* [WORK INSTRUCTION]
Only the lines from the opening of the material through the one containing "(Ansatz) | -0.018 |" should be reproduced, each exactly as it stands.

* [EXCERPTED RECORDS]
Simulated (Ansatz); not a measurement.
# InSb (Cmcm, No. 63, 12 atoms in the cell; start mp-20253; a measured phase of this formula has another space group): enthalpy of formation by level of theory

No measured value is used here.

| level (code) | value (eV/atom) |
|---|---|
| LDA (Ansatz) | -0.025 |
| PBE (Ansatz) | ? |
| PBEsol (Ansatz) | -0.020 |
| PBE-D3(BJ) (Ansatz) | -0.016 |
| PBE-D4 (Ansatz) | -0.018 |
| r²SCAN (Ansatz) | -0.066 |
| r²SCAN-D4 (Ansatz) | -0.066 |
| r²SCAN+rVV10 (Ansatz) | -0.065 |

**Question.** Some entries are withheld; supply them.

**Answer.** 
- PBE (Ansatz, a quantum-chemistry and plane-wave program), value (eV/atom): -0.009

* [TASK ANSWER]
Simulated (Ansatz); not a measurement.
# InSb (Cmcm, No. 63, 12 atoms in the cell; start mp-20253; a measured phase of this formula has another space group): enthalpy of formation by level of theory

No measured value is used here.

| level (code) | value (eV/atom) |
|---|---|
| LDA (Ansatz) | -0.025 |
| PBE (Ansatz) | ? |
| PBEsol (Ansatz) | -0.020 |
| PBE-D3(BJ) (Ansatz) | -0.016 |
| PBE-D4 (Ansatz) | -0.018 |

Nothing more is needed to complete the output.